Return, exactly as written, every line from the first line of the data below through the line that contains "Level of theory: Ansatz, DFT".

★ ★ ★ ★ ★
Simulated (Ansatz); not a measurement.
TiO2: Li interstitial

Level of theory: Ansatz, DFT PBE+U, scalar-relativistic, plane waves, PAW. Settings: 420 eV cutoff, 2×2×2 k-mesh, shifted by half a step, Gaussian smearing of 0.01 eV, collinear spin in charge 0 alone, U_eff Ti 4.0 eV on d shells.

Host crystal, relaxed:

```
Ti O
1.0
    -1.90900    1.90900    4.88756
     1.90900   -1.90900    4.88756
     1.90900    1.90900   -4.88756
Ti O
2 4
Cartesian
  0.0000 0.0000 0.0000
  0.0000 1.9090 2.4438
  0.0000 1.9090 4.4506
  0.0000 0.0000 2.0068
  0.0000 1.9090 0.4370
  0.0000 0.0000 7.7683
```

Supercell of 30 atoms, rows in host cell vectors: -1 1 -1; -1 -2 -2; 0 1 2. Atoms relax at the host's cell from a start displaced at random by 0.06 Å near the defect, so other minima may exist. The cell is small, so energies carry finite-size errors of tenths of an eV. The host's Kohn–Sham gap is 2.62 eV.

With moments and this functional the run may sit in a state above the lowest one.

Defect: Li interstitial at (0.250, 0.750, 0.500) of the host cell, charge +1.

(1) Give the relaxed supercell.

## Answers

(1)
★ ★ ★ ★ ★

Task output:
Simulated (Ansatz); not a measurement.
TiO2: Li interstitial

Level of theory: Ansatz, DFT PBE+U, scalar-relativistic, plane waves, PAW. Settings: 420 eV cutoff, 2×2×2 k-mesh, shifted by half a step, Gaussian smearing of 0.01 eV, collinear spin in charge 0 alone, U_eff Ti 4.0 eV on d shells.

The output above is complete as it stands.